+---+

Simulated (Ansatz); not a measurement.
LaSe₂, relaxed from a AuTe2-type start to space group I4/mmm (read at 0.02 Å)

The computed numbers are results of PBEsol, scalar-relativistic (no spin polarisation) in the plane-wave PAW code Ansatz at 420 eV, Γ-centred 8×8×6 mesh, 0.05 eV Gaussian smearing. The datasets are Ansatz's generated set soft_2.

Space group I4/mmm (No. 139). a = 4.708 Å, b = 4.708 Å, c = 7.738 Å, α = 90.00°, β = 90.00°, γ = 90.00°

+---+

» **EXERCISE**:
Recreate the full listing above precisely.

» **EXPECTED ANSWER**:
Simulated (Ansatz); not a measurement.
LaSe₂, relaxed from a AuTe2-type start to space group I4/mmm (read at 0.02 Å)

The computed numbers are results of PBEsol, scalar-relativistic (no spin polarisation) in the plane-wave PAW code Ansatz at 420 eV, Γ-centred 8×8×6 mesh, 0.05 eV Gaussian smearing. The datasets are Ansatz's generated set soft_2.

Space group I4/mmm (No. 139). a = 4.708 Å, b = 4.708 Å, c = 7.738 Å, α = 90.00°, β = 90.00°, γ = 90.00°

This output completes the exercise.